## Dataset records:
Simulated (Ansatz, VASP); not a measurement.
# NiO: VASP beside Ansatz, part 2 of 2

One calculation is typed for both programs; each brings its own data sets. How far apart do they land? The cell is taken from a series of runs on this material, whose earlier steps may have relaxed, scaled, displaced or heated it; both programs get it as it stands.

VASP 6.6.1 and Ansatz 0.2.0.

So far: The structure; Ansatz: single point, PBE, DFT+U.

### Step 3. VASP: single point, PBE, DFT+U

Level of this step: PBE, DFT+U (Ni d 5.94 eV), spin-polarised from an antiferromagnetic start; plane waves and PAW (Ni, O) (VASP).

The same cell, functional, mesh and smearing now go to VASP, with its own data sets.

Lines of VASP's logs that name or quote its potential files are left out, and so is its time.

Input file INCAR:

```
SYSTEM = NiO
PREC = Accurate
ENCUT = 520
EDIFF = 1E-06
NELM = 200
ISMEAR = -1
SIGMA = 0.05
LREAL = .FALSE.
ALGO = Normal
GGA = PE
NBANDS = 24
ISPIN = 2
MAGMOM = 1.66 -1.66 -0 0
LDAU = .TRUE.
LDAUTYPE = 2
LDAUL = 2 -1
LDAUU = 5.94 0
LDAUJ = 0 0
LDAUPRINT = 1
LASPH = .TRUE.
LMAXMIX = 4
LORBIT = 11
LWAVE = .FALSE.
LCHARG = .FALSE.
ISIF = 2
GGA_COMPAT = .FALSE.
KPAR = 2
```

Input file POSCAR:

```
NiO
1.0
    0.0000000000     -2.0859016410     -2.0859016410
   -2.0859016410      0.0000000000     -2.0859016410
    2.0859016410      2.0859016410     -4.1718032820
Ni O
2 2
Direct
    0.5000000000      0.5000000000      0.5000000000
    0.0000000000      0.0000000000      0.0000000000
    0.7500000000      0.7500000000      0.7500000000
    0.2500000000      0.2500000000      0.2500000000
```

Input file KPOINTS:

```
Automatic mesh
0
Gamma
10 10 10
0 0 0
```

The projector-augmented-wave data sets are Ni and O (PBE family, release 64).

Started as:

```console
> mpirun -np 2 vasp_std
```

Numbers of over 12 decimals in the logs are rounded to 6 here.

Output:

## Assignment:
Repeat, word for word, the lines from the opening of the material through the line containing "Numbers of over".

## Result:
Simulated (Ansatz, VASP); not a measurement.
# NiO: VASP beside Ansatz, part 2 of 2

One calculation is typed for both programs; each brings its own data sets. How far apart do they land? The cell is taken from a series of runs on this material, whose earlier steps may have relaxed, scaled, displaced or heated it; both programs get it as it stands.

VASP 6.6.1 and Ansatz 0.2.0.

So far: The structure; Ansatz: single point, PBE, DFT+U.

### Step 3. VASP: single point, PBE, DFT+U

Level of this step: PBE, DFT+U (Ni d 5.94 eV), spin-polarised from an antiferromagnetic start; plane waves and PAW (Ni, O) (VASP).

The same cell, functional, mesh and smearing now go to VASP, with its own data sets.

Lines of VASP's logs that name or quote its potential files are left out, and so is its time.

Input file INCAR:

```
SYSTEM = NiO
PREC = Accurate
ENCUT = 520
EDIFF = 1E-06
NELM = 200
ISMEAR = -1
SIGMA = 0.05
LREAL = .FALSE.
ALGO = Normal
GGA = PE
NBANDS = 24
ISPIN = 2
MAGMOM = 1.66 -1.66 -0 0
LDAU = .TRUE.
LDAUTYPE = 2
LDAUL = 2 -1
LDAUU = 5.94 0
LDAUJ = 0 0
LDAUPRINT = 1
LASPH = .TRUE.
LMAXMIX = 4
LORBIT = 11
LWAVE = .FALSE.
LCHARG = .FALSE.
ISIF = 2
GGA_COMPAT = .FALSE.
KPAR = 2
```

Input file POSCAR:

```
NiO
1.0
    0.0000000000     -2.0859016410     -2.0859016410
   -2.0859016410      0.0000000000     -2.0859016410
    2.0859016410      2.0859016410     -4.1718032820
Ni O
2 2
Direct
    0.5000000000      0.5000000000      0.5000000000
    0.0000000000      0.0000000000      0.0000000000
    0.7500000000      0.7500000000      0.7500000000
    0.2500000000      0.2500000000      0.2500000000
```

Input file KPOINTS:

```
Automatic mesh
0
Gamma
10 10 10
0 0 0
```

The projector-augmented-wave data sets are Ni and O (PBE family, release 64).

Started as:

```console
> mpirun -np 2 vasp_std
```

Numbers of over 12 decimals in the logs are rounded to 6 here.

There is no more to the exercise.